Work request
Please quote exactly the opening lines of the data, from the first line to the one where "Ni₃Fe (space group" appears.

BEGIN Data for review

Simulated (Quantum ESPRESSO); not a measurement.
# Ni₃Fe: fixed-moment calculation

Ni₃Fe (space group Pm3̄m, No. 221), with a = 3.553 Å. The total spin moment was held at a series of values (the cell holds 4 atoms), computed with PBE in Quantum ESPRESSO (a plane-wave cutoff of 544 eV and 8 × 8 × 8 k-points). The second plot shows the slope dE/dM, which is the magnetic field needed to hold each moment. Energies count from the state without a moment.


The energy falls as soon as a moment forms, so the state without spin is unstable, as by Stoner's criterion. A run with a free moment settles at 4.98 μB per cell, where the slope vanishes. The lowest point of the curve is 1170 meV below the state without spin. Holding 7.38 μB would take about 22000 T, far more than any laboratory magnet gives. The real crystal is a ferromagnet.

END Data for review

Problem solution
Simulated (Quantum ESPRESSO); not a measurement.
# Ni₃Fe: fixed-moment calculation

Ni₃Fe (space group Pm3̄m, No. 221), with a = 3.553 Å. The total spin moment was held at a series of values (the cell holds 4 atoms), computed with PBE in Quantum ESPRESSO (a plane-wave cutoff of 544 eV and 8 × 8 × 8 k-points). The second plot shows the slope dE/dM, which is the magnetic field needed to hold each moment. Energies count from the state without a moment.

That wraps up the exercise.